------------------------------------

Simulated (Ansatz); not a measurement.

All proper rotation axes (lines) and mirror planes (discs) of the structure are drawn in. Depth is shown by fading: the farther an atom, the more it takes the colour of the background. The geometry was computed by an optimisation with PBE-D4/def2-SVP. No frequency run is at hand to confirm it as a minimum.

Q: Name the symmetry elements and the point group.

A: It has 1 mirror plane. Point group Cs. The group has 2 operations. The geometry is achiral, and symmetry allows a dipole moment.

------------------------------------

Your task is to extract all of the records exactly.

Simulated (Ansatz); not a measurement.

All proper rotation axes (lines) and mirror planes (discs) of the structure are drawn in. Depth is shown by fading: the farther an atom, the more it takes the colour of the background. The geometry was computed by an optimisation with PBE-D4/def2-SVP. No frequency run is at hand to confirm it as a minimum.

Q: Name the symmetry elements and the point group.

A: It has 1 mirror plane. Point group Cs. The group has 2 operations. The geometry is achiral, and symmetry allows a dipole moment.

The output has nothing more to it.